==================================================

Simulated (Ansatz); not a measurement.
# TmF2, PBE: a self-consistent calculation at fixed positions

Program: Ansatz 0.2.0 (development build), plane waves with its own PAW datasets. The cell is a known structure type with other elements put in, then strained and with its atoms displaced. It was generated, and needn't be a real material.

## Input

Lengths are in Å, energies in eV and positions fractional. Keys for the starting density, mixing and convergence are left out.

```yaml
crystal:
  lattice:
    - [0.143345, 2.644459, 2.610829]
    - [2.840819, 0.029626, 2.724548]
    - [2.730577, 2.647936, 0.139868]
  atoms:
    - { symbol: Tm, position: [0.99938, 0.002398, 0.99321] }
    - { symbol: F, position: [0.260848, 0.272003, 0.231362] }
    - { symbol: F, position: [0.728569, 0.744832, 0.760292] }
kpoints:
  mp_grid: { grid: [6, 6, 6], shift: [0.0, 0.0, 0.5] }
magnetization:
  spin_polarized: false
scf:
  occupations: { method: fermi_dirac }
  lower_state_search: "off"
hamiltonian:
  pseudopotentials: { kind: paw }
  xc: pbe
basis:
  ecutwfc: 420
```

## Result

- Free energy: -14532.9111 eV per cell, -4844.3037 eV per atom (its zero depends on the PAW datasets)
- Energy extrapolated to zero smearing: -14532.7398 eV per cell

==================================================

## Work instruction
Exactly as written, repeat the lines from the start of the listing through the line containing "- Free energy: -14532.9111", both included.

## Exercise result
Simulated (Ansatz); not a measurement.
# TmF2, PBE: a self-consistent calculation at fixed positions

Program: Ansatz 0.2.0 (development build), plane waves with its own PAW datasets. The cell is a known structure type with other elements put in, then strained and with its atoms displaced. It was generated, and needn't be a real material.

## Input

Lengths are in Å, energies in eV and positions fractional. Keys for the starting density, mixing and convergence are left out.

```yaml
crystal:
  lattice:
    - [0.143345, 2.644459, 2.610829]
    - [2.840819, 0.029626, 2.724548]
    - [2.730577, 2.647936, 0.139868]
  atoms:
    - { symbol: Tm, position: [0.99938, 0.002398, 0.99321] }
    - { symbol: F, position: [0.260848, 0.272003, 0.231362] }
    - { symbol: F, position: [0.728569, 0.744832, 0.760292] }
kpoints:
  mp_grid: { grid: [6, 6, 6], shift: [0.0, 0.0, 0.5] }
magnetization:
  spin_polarized: false
scf:
  occupations: { method: fermi_dirac }
  lower_state_search: "off"
hamiltonian:
  pseudopotentials: { kind: paw }
  xc: pbe
basis:
  ecutwfc: 420
```

## Result

- Free energy: -14532.9111 eV per cell, -4844.3037 eV per atom (its zero depends on the PAW datasets)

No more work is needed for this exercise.